### Material supplied
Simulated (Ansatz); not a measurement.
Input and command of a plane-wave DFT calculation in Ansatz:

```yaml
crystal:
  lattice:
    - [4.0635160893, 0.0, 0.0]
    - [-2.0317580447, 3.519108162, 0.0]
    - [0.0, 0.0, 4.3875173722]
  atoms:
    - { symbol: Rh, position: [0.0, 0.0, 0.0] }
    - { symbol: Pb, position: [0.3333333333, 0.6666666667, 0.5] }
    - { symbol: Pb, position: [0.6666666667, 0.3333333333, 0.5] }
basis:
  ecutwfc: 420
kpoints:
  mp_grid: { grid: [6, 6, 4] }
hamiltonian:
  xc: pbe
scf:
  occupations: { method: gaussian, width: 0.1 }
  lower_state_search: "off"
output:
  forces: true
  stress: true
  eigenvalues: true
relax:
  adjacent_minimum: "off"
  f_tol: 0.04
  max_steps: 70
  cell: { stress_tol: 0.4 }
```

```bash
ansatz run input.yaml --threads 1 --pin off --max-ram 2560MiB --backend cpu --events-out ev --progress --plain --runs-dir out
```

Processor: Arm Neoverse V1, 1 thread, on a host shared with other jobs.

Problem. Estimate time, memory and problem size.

### Brief
Give back exactly the lines of the listing above, starting with its first line and ending with the line that holds "Processor: Arm Neoverse".

### Response area
Simulated (Ansatz); not a measurement.
Input and command of a plane-wave DFT calculation in Ansatz:

```yaml
crystal:
  lattice:
    - [4.0635160893, 0.0, 0.0]
    - [-2.0317580447, 3.519108162, 0.0]
    - [0.0, 0.0, 4.3875173722]
  atoms:
    - { symbol: Rh, position: [0.0, 0.0, 0.0] }
    - { symbol: Pb, position: [0.3333333333, 0.6666666667, 0.5] }
    - { symbol: Pb, position: [0.6666666667, 0.3333333333, 0.5] }
basis:
  ecutwfc: 420
kpoints:
  mp_grid: { grid: [6, 6, 4] }
hamiltonian:
  xc: pbe
scf:
  occupations: { method: gaussian, width: 0.1 }
  lower_state_search: "off"
output:
  forces: true
  stress: true
  eigenvalues: true
relax:
  adjacent_minimum: "off"
  f_tol: 0.04
  max_steps: 70
  cell: { stress_tol: 0.4 }
```

```bash
ansatz run input.yaml --threads 1 --pin off --max-ram 2560MiB --backend cpu --events-out ev --progress --plain --runs-dir out
```

Processor: Arm Neoverse V1, 1 thread, on a host shared with other jobs.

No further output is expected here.